→ Activity
A stretch of the entries below is to be set down exactly, running from the line with "Atoms not listed stay in place." through the line with "Result: Least squares", both included, and no other line.

→ Data section
###

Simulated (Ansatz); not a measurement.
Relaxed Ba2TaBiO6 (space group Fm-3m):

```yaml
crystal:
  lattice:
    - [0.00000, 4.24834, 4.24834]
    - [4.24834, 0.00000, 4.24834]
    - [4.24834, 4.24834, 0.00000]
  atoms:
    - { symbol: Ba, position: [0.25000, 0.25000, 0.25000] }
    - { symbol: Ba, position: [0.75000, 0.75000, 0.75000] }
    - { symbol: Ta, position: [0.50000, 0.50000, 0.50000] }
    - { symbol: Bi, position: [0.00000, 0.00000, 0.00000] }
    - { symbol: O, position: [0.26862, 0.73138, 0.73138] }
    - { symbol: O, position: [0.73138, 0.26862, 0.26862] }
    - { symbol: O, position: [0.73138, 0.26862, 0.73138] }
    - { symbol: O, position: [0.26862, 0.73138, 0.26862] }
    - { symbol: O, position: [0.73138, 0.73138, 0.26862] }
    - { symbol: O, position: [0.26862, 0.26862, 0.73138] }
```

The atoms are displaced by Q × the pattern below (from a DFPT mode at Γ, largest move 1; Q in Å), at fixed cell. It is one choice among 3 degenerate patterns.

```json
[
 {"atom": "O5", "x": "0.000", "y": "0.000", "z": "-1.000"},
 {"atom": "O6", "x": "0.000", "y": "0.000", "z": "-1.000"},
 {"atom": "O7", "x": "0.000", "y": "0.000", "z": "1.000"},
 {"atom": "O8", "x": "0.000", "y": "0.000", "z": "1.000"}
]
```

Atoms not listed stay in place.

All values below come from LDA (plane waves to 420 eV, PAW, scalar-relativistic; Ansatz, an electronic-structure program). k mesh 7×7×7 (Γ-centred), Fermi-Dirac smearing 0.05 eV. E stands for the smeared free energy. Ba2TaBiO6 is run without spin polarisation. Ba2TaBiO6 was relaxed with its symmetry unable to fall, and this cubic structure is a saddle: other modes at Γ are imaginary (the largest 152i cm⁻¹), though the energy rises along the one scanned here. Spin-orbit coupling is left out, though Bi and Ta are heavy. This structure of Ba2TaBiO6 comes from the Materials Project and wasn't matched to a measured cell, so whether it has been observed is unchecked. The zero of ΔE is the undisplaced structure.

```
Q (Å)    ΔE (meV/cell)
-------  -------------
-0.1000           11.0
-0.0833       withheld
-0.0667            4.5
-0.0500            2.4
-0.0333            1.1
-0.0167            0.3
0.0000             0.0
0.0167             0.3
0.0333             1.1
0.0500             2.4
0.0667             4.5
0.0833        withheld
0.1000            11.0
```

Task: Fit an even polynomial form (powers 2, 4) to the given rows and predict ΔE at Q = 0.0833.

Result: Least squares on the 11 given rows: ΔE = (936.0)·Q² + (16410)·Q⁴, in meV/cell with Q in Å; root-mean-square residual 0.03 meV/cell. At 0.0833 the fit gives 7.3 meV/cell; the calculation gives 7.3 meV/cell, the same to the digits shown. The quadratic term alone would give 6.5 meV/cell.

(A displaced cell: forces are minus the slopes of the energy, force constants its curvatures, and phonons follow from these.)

###

→ Response box
Atoms not listed stay in place.

All values below come from LDA (plane waves to 420 eV, PAW, scalar-relativistic; Ansatz, an electronic-structure program). k mesh 7×7×7 (Γ-centred), Fermi-Dirac smearing 0.05 eV. E stands for the smeared free energy. Ba2TaBiO6 is run without spin polarisation. Ba2TaBiO6 was relaxed with its symmetry unable to fall, and this cubic structure is a saddle: other modes at Γ are imaginary (the largest 152i cm⁻¹), though the energy rises along the one scanned here. Spin-orbit coupling is left out, though Bi and Ta are heavy. This structure of Ba2TaBiO6 comes from the Materials Project and wasn't matched to a measured cell, so whether it has been observed is unchecked. The zero of ΔE is the undisplaced structure.

```
Q (Å)    ΔE (meV/cell)
-------  -------------
-0.1000           11.0
-0.0833       withheld
-0.0667            4.5
-0.0500            2.4
-0.0333            1.1
-0.0167            0.3
0.0000             0.0
0.0167             0.3
0.0333             1.1
0.0500             2.4
0.0667             4.5
0.0833        withheld
0.1000            11.0
```

Task: Fit an even polynomial form (powers 2, 4) to the given rows and predict ΔE at Q = 0.0833.

Result: Least squares on the 11 given rows: ΔE = (936.0)·Q² + (16410)·Q⁴, in meV/cell with Q in Å; root-mean-square residual 0.03 meV/cell. At 0.0833 the fit gives 7.3 meV/cell; the calculation gives 7.3 meV/cell, the same to the digits shown. The quadratic term alone would give 6.5 meV/cell.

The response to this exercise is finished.